→ Excerpted records
•••••
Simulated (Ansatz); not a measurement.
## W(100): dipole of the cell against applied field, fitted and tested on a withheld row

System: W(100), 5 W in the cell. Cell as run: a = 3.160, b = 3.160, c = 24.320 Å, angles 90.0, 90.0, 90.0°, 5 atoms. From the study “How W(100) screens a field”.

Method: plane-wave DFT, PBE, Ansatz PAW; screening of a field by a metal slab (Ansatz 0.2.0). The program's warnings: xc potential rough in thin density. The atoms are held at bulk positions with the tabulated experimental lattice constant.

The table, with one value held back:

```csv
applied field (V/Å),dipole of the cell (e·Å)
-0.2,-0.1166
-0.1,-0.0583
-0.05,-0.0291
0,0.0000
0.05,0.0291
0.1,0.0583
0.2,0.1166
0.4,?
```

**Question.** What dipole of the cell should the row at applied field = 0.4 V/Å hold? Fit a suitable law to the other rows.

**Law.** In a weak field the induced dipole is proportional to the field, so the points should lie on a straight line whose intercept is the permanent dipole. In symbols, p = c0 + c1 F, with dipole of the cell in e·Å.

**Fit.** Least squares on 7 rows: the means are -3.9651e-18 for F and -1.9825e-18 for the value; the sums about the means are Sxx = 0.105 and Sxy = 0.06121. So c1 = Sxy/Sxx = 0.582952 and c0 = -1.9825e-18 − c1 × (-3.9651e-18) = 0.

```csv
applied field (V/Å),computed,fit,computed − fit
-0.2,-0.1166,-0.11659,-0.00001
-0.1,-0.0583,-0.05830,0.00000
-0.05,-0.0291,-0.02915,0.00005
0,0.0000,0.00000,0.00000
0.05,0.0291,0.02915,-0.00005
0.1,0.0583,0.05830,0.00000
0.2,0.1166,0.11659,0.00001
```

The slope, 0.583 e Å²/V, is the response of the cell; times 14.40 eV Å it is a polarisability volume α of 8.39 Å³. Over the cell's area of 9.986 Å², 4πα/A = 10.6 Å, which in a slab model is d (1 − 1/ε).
•••••

→ Action item
Taking the entries above, print exactly the lines starting at the line with "the other rows." and ending at the line with "cell in e·Å.", both included.

→ Answer area
**Question.** What dipole of the cell should the row at applied field = 0.4 V/Å hold? Fit a suitable law to the other rows.

**Law.** In a weak field the induced dipole is proportional to the field, so the points should lie on a straight line whose intercept is the permanent dipole. In symbols, p = c0 + c1 F, with dipole of the cell in e·Å.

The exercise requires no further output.